* **ASSIGNED TASK**
Only the lines from the start of the entries through the line with "Electronic reaction energy" are wanted; please output them exactly.

* **SOURCE MATERIAL**
------------------------------------------------------------------------

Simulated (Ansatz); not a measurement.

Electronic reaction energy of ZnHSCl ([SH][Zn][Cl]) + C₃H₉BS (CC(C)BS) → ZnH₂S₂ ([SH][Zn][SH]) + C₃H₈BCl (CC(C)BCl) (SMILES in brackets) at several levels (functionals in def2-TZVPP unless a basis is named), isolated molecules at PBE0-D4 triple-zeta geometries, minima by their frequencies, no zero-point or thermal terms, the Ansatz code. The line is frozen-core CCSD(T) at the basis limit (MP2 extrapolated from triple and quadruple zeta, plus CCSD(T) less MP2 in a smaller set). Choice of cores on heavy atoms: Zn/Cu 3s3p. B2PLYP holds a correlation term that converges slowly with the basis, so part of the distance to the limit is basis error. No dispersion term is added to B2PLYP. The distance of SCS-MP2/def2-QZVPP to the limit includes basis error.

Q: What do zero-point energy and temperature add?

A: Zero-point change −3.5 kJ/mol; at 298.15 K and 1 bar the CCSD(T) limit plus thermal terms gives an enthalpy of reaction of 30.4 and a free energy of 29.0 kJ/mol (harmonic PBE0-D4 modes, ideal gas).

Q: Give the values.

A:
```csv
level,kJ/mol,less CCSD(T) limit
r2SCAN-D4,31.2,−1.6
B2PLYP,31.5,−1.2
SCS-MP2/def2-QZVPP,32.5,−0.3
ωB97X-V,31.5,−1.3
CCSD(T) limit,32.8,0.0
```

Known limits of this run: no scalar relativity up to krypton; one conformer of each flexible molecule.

------------------------------------------------------------------------

* **WRITTEN REPLY**
Simulated (Ansatz); not a measurement.

Electronic reaction energy of ZnHSCl ([SH][Zn][Cl]) + C₃H₉BS (CC(C)BS) → ZnH₂S₂ ([SH][Zn][SH]) + C₃H₈BCl (CC(C)BCl) (SMILES in brackets) at several levels (functionals in def2-TZVPP unless a basis is named), isolated molecules at PBE0-D4 triple-zeta geometries, minima by their frequencies, no zero-point or thermal terms, the Ansatz code. The line is frozen-core CCSD(T) at the basis limit (MP2 extrapolated from triple and quadruple zeta, plus CCSD(T) less MP2 in a smaller set). Choice of cores on heavy atoms: Zn/Cu 3s3p. B2PLYP holds a correlation term that converges slowly with the basis, so part of the distance to the limit is basis error. No dispersion term is added to B2PLYP. The distance of SCS-MP2/def2-QZVPP to the limit includes basis error.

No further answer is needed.